## ACTIVITY
Repeat the entries below exactly and in full.

##########

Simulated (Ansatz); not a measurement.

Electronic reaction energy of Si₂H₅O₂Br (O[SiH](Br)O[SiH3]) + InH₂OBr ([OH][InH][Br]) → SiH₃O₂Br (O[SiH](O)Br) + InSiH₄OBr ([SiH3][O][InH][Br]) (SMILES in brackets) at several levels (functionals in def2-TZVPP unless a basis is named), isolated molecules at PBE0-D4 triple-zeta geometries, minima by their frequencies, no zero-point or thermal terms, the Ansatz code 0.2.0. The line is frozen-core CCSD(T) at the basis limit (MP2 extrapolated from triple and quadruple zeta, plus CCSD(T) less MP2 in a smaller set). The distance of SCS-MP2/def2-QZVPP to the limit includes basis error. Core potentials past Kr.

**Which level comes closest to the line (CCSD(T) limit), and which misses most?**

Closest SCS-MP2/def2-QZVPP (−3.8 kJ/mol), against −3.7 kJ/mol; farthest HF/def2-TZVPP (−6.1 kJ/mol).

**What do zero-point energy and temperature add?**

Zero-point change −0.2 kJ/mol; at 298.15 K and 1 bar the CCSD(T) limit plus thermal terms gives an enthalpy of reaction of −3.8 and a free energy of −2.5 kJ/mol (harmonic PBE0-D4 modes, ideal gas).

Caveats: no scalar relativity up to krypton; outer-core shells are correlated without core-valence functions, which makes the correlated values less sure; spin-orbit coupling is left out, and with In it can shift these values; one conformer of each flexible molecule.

##########

## RESPONSE AREA
Simulated (Ansatz); not a measurement.

Electronic reaction energy of Si₂H₅O₂Br (O[SiH](Br)O[SiH3]) + InH₂OBr ([OH][InH][Br]) → SiH₃O₂Br (O[SiH](O)Br) + InSiH₄OBr ([SiH3][O][InH][Br]) (SMILES in brackets) at several levels (functionals in def2-TZVPP unless a basis is named), isolated molecules at PBE0-D4 triple-zeta geometries, minima by their frequencies, no zero-point or thermal terms, the Ansatz code 0.2.0. The line is frozen-core CCSD(T) at the basis limit (MP2 extrapolated from triple and quadruple zeta, plus CCSD(T) less MP2 in a smaller set). The distance of SCS-MP2/def2-QZVPP to the limit includes basis error. Core potentials past Kr.

**Which level comes closest to the line (CCSD(T) limit), and which misses most?**

Closest SCS-MP2/def2-QZVPP (−3.8 kJ/mol), against −3.7 kJ/mol; farthest HF/def2-TZVPP (−6.1 kJ/mol).

**What do zero-point energy and temperature add?**

Zero-point change −0.2 kJ/mol; at 298.15 K and 1 bar the CCSD(T) limit plus thermal terms gives an enthalpy of reaction of −3.8 and a free energy of −2.5 kJ/mol (harmonic PBE0-D4 modes, ideal gas).

Caveats: no scalar relativity up to krypton; outer-core shells are correlated without core-valence functions, which makes the correlated values less sure; spin-orbit coupling is left out, and with In it can shift these values; one conformer of each flexible molecule.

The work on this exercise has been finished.